#### BRIEF
Every record below should be printed exactly as given.

Start of Block

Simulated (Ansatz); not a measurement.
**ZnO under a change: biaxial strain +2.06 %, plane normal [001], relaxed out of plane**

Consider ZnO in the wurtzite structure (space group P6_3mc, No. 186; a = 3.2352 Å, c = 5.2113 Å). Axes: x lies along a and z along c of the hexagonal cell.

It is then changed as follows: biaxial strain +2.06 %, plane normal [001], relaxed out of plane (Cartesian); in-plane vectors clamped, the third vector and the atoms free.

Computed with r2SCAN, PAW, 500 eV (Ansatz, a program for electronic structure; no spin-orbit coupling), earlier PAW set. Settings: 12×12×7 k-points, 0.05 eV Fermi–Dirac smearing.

End of Block

#### RESPONSE AREA
Simulated (Ansatz); not a measurement.
**ZnO under a change: biaxial strain +2.06 %, plane normal [001], relaxed out of plane**

Consider ZnO in the wurtzite structure (space group P6_3mc, No. 186; a = 3.2352 Å, c = 5.2113 Å). Axes: x lies along a and z along c of the hexagonal cell.

It is then changed as follows: biaxial strain +2.06 %, plane normal [001], relaxed out of plane (Cartesian); in-plane vectors clamped, the third vector and the atoms free.

Computed with r2SCAN, PAW, 500 eV (Ansatz, a program for electronic structure; no spin-orbit coupling), earlier PAW set. Settings: 12×12×7 k-points, 0.05 eV Fermi–Dirac smearing.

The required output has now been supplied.